[Opening Record extracts section]
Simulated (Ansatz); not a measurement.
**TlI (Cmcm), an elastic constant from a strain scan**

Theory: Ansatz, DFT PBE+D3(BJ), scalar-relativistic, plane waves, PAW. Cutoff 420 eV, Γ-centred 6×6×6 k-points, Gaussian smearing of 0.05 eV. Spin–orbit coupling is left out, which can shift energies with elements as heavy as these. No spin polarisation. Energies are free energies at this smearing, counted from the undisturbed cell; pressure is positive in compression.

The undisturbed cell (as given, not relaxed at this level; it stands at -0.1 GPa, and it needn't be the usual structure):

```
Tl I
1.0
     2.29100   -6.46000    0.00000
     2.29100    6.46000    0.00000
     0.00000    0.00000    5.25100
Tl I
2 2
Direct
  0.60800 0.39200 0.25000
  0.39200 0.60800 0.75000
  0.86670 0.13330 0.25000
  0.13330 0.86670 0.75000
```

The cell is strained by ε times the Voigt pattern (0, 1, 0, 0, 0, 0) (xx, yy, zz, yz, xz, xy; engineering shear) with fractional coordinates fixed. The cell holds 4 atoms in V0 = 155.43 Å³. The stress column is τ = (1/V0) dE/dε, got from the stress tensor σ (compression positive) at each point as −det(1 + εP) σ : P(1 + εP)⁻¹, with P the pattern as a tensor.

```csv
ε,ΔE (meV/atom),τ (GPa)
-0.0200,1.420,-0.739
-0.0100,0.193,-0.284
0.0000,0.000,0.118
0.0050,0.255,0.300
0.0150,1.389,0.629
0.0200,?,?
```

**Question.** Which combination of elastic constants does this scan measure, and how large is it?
[Closing Record extracts section]

• [Action item]: Repeat exactly the lines of the data from the first one through the line with "a strain scan**", both of them included.

• [Reply]:
Simulated (Ansatz); not a measurement.
**TlI (Cmcm), an elastic constant from a strain scan**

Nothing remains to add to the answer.